RECORD EXTRACTS below:

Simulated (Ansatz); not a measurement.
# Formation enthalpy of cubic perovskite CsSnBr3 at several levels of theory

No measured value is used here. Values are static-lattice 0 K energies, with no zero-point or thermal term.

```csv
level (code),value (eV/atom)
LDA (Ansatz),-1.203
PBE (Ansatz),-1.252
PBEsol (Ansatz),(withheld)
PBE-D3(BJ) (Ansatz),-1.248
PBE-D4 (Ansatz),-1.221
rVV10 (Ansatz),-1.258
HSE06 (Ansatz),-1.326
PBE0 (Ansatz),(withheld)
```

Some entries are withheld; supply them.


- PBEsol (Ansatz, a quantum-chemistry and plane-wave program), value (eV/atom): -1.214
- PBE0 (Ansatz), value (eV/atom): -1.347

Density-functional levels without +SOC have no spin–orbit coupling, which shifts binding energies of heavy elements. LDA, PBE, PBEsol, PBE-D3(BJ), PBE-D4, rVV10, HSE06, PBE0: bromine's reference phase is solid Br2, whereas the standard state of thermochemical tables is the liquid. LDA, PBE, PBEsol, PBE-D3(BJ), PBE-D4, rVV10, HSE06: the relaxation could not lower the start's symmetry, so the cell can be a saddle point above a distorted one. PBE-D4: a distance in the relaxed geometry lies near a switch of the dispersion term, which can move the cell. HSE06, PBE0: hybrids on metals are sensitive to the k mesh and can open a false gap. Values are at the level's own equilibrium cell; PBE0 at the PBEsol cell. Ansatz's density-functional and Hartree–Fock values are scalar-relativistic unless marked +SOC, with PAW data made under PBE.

End of RECORD EXTRACTS.

_REQUIRED ACTION_
Using the records above, restate word for word the lines from the one with "No measured value" through the one with "- PBE0 (Ansatz), value (eV/atom): -1.347", both included.

_EXERCISE RESULT_
No measured value is used here. Values are static-lattice 0 K energies, with no zero-point or thermal term.

```csv
level (code),value (eV/atom)
LDA (Ansatz),-1.203
PBE (Ansatz),-1.252
PBEsol (Ansatz),(withheld)
PBE-D3(BJ) (Ansatz),-1.248
PBE-D4 (Ansatz),-1.221
rVV10 (Ansatz),-1.258
HSE06 (Ansatz),-1.326
PBE0 (Ansatz),(withheld)
```

Some entries are withheld; supply them.


- PBEsol (Ansatz, a quantum-chemistry and plane-wave program), value (eV/atom): -1.214
- PBE0 (Ansatz), value (eV/atom): -1.347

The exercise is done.